▶ _Supplied records_
★ ★ ★ ★ ★

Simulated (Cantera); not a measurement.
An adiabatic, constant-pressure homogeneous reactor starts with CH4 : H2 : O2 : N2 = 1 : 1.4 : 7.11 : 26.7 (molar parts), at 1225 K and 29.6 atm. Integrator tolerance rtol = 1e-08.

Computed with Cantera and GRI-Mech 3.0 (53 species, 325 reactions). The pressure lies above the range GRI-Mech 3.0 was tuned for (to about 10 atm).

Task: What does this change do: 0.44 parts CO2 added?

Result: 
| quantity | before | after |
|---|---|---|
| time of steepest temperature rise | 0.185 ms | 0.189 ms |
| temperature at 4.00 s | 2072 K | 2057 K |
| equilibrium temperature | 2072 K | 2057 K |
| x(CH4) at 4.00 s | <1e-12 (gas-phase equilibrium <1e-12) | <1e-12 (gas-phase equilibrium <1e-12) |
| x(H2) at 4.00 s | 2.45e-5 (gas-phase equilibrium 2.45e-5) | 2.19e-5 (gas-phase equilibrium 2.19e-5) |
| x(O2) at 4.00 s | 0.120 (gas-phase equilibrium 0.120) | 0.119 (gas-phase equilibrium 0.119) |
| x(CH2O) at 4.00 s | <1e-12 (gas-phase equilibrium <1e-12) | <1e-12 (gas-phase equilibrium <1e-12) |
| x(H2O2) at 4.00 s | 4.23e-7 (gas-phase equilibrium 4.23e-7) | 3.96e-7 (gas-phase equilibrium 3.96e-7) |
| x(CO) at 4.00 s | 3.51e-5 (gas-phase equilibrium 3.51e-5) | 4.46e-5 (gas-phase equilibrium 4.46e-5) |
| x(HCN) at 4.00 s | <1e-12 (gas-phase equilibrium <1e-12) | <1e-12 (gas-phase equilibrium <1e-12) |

★ ★ ★ ★ ★

Print only what lies in the material above starting at the line with "equilibrium 2.19e-5) |" and ending at the line with "equilibrium 4.46e-5) |", every line exactly as given.

| x(H2) at 4.00 s | 2.45e-5 (gas-phase equilibrium 2.45e-5) | 2.19e-5 (gas-phase equilibrium 2.19e-5) |
| x(O2) at 4.00 s | 0.120 (gas-phase equilibrium 0.120) | 0.119 (gas-phase equilibrium 0.119) |
| x(CH2O) at 4.00 s | <1e-12 (gas-phase equilibrium <1e-12) | <1e-12 (gas-phase equilibrium <1e-12) |
| x(H2O2) at 4.00 s | 4.23e-7 (gas-phase equilibrium 4.23e-7) | 3.96e-7 (gas-phase equilibrium 3.96e-7) |
| x(CO) at 4.00 s | 3.51e-5 (gas-phase equilibrium 3.51e-5) | 4.46e-5 (gas-phase equilibrium 4.46e-5) |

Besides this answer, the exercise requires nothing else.